Please retype all the records below exactly as they read.

----------------
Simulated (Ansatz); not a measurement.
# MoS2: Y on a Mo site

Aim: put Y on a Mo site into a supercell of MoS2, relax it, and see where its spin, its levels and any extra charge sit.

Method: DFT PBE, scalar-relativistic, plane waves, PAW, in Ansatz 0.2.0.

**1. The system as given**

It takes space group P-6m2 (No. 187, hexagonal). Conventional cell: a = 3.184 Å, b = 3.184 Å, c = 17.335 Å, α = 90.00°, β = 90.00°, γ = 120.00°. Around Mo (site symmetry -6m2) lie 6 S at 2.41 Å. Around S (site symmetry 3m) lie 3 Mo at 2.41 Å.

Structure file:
----------------

= TASK RESPONSE =
Simulated (Ansatz); not a measurement.
# MoS2: Y on a Mo site

Aim: put Y on a Mo site into a supercell of MoS2, relax it, and see where its spin, its levels and any extra charge sit.

Method: DFT PBE, scalar-relativistic, plane waves, PAW, in Ansatz 0.2.0.

**1. The system as given**

It takes space group P-6m2 (No. 187, hexagonal). Conventional cell: a = 3.184 Å, b = 3.184 Å, c = 17.335 Å, α = 90.00°, β = 90.00°, γ = 120.00°. Around Mo (site symmetry -6m2) lie 6 S at 2.41 Å. Around S (site symmetry 3m) lie 3 Mo at 2.41 Å.

Structure file:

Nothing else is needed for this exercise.